Work instruction - Only one stretch of the records below should be repeated. It starts with the line containing "# Local environments" and goes on through the line containing "The whole cell", exactly as written.

Material supplied -
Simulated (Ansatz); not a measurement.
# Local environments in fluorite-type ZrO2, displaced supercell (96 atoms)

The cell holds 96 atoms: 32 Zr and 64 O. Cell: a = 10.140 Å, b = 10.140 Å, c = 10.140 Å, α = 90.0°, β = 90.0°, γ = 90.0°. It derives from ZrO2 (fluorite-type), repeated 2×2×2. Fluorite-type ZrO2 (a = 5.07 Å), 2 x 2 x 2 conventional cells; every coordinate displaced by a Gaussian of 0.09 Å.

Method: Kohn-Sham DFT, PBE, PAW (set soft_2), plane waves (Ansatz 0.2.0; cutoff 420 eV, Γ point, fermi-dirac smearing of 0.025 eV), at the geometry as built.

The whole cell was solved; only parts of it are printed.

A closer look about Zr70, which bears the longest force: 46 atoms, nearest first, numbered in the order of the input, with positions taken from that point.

Answer area -
# Local environments in fluorite-type ZrO2, displaced supercell (96 atoms)

The cell holds 96 atoms: 32 Zr and 64 O. Cell: a = 10.140 Å, b = 10.140 Å, c = 10.140 Å, α = 90.0°, β = 90.0°, γ = 90.0°. It derives from ZrO2 (fluorite-type), repeated 2×2×2. Fluorite-type ZrO2 (a = 5.07 Å), 2 x 2 x 2 conventional cells; every coordinate displaced by a Gaussian of 0.09 Å.

Method: Kohn-Sham DFT, PBE, PAW (set soft_2), plane waves (Ansatz 0.2.0; cutoff 420 eV, Γ point, fermi-dirac smearing of 0.025 eV), at the geometry as built.

The whole cell was solved; only parts of it are printed.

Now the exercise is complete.